• **Action item**: Having read the data, transcribe all of it without deviation.

• **Provided records**:
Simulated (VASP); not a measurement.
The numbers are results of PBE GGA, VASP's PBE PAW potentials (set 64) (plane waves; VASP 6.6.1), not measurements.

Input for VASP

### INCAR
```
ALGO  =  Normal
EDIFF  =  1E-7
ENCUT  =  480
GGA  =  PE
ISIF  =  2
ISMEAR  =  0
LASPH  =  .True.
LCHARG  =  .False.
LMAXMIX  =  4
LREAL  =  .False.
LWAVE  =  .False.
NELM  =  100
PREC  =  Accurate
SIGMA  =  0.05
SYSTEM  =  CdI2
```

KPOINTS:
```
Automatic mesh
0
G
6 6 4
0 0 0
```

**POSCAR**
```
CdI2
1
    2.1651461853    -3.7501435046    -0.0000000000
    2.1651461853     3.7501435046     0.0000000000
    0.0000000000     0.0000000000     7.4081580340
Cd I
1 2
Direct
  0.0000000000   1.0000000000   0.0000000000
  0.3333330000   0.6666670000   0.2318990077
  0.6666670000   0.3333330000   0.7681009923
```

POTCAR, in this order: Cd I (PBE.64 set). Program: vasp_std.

• **Written reply**:
Simulated (VASP); not a measurement.
The numbers are results of PBE GGA, VASP's PBE PAW potentials (set 64) (plane waves; VASP 6.6.1), not measurements.

Input for VASP

### INCAR
```
ALGO  =  Normal
EDIFF  =  1E-7
ENCUT  =  480
GGA  =  PE
ISIF  =  2
ISMEAR  =  0
LASPH  =  .True.
LCHARG  =  .False.
LMAXMIX  =  4
LREAL  =  .False.
LWAVE  =  .False.
NELM  =  100
PREC  =  Accurate
SIGMA  =  0.05
SYSTEM  =  CdI2
```

KPOINTS:
```
Automatic mesh
0
G
6 6 4
0 0 0
```

**POSCAR**
```
CdI2
1
    2.1651461853    -3.7501435046    -0.0000000000
    2.1651461853     3.7501435046     0.0000000000
    0.0000000000     0.0000000000     7.4081580340
Cd I
1 2
Direct
  0.0000000000   1.0000000000   0.0000000000
  0.3333330000   0.6666670000   0.2318990077
  0.6666670000   0.3333330000   0.7681009923
```

POTCAR, in this order: Cd I (PBE.64 set). Program: vasp_std.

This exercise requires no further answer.